In exact form, please repeat the records from their opening line down to the line with "Space group P2/m", including that line.

_Data extract_
%%
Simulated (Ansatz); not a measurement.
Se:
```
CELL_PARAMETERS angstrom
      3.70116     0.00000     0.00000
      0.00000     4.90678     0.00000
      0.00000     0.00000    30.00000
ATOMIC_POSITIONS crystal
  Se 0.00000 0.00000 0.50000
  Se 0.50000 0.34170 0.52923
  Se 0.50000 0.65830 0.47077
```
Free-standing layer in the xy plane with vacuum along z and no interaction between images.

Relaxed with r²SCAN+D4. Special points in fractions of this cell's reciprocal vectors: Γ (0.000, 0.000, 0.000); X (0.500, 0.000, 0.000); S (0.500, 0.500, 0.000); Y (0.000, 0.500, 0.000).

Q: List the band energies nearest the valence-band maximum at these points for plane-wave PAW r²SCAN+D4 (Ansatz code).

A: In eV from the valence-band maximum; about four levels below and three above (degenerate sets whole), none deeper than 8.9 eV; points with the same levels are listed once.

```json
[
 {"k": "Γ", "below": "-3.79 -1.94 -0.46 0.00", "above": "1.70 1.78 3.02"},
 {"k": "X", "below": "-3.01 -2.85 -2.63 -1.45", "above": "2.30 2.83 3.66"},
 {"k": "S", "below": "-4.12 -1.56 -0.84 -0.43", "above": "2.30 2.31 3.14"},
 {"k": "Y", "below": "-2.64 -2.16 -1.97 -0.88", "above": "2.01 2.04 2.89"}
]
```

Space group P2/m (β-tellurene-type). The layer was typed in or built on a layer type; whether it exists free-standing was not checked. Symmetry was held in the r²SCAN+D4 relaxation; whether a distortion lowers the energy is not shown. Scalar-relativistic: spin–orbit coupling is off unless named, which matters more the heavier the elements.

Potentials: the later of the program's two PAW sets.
%%

_Your solution_
Simulated (Ansatz); not a measurement.
Se:
```
CELL_PARAMETERS angstrom
      3.70116     0.00000     0.00000
      0.00000     4.90678     0.00000
      0.00000     0.00000    30.00000
ATOMIC_POSITIONS crystal
  Se 0.00000 0.00000 0.50000
  Se 0.50000 0.34170 0.52923
  Se 0.50000 0.65830 0.47077
```
Free-standing layer in the xy plane with vacuum along z and no interaction between images.

Relaxed with r²SCAN+D4. Special points in fractions of this cell's reciprocal vectors: Γ (0.000, 0.000, 0.000); X (0.500, 0.000, 0.000); S (0.500, 0.500, 0.000); Y (0.000, 0.500, 0.000).

Q: List the band energies nearest the valence-band maximum at these points for plane-wave PAW r²SCAN+D4 (Ansatz code).

A: In eV from the valence-band maximum; about four levels below and three above (degenerate sets whole), none deeper than 8.9 eV; points with the same levels are listed once.

```json
[
 {"k": "Γ", "below": "-3.79 -1.94 -0.46 0.00", "above": "1.70 1.78 3.02"},
 {"k": "X", "below": "-3.01 -2.85 -2.63 -1.45", "above": "2.30 2.83 3.66"},
 {"k": "S", "below": "-4.12 -1.56 -0.84 -0.43", "above": "2.30 2.31 3.14"},
 {"k": "Y", "below": "-2.64 -2.16 -1.97 -0.88", "above": "2.01 2.04 2.89"}
]
```

Space group P2/m (β-tellurene-type). The layer was typed in or built on a layer type; whether it exists free-standing was not checked. Symmetry was held in the r²SCAN+D4 relaxation; whether a distortion lowers the energy is not shown. Scalar-relativistic: spin–orbit coupling is off unless named, which matters more the heavier the elements.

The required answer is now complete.